Assignment: Quote the material below exactly as written, from the first line to the line that holds "the second. Which?**", endpoints included.

Information provided:
━━━━━━━━━━━━━━━━

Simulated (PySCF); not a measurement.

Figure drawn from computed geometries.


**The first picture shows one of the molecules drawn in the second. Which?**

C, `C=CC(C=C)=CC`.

━━━━━━━━━━━━━━━━

Exercise output:
Simulated (PySCF); not a measurement.

Figure drawn from computed geometries.


**The first picture shows one of the molecules drawn in the second. Which?**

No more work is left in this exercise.